Provided records:

○ ○ ○

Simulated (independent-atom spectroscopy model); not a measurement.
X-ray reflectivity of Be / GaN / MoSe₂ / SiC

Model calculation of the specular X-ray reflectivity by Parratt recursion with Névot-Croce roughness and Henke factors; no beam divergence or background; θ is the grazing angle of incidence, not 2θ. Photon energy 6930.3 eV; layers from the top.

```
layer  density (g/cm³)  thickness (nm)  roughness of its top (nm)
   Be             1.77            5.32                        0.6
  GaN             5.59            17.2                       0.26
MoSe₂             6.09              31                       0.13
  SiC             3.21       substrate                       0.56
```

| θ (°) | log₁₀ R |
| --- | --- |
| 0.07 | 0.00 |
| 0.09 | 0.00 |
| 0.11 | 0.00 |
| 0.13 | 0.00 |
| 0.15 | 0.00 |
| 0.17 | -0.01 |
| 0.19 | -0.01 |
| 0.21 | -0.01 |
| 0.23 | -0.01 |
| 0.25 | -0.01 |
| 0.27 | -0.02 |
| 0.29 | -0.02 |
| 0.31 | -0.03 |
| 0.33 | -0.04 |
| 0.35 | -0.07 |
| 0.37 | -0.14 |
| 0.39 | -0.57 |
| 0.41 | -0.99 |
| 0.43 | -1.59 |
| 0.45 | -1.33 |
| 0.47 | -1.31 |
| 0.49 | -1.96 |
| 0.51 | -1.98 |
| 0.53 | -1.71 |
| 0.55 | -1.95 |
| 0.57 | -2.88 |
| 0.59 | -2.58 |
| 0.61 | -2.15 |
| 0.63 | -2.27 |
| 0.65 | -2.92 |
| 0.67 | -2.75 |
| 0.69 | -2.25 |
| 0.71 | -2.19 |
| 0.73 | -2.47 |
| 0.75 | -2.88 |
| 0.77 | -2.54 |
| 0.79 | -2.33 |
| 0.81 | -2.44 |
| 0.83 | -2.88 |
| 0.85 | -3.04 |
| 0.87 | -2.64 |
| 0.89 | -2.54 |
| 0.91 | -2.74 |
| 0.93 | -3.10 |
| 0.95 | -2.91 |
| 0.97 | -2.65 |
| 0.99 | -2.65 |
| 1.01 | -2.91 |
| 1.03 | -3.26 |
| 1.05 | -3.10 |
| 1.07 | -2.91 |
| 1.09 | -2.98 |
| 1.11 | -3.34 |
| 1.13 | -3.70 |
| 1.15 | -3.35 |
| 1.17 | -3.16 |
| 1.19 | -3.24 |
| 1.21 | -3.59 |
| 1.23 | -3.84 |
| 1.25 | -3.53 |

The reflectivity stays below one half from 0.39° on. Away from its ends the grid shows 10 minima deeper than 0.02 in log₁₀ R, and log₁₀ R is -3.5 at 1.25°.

○ ○ ○

Going back over the entries above, copy word for word every line from the one that has "0.69 | -2.25 |" on through the one that has "1.25 | -3.53 |".

| 0.69 | -2.25 |
| 0.71 | -2.19 |
| 0.73 | -2.47 |
| 0.75 | -2.88 |
| 0.77 | -2.54 |
| 0.79 | -2.33 |
| 0.81 | -2.44 |
| 0.83 | -2.88 |
| 0.85 | -3.04 |
| 0.87 | -2.64 |
| 0.89 | -2.54 |
| 0.91 | -2.74 |
| 0.93 | -3.10 |
| 0.95 | -2.91 |
| 0.97 | -2.65 |
| 0.99 | -2.65 |
| 1.01 | -2.91 |
| 1.03 | -3.26 |
| 1.05 | -3.10 |
| 1.07 | -2.91 |
| 1.09 | -2.98 |
| 1.11 | -3.34 |
| 1.13 | -3.70 |
| 1.15 | -3.35 |
| 1.17 | -3.16 |
| 1.19 | -3.24 |
| 1.21 | -3.59 |
| 1.23 | -3.84 |
| 1.25 | -3.53 |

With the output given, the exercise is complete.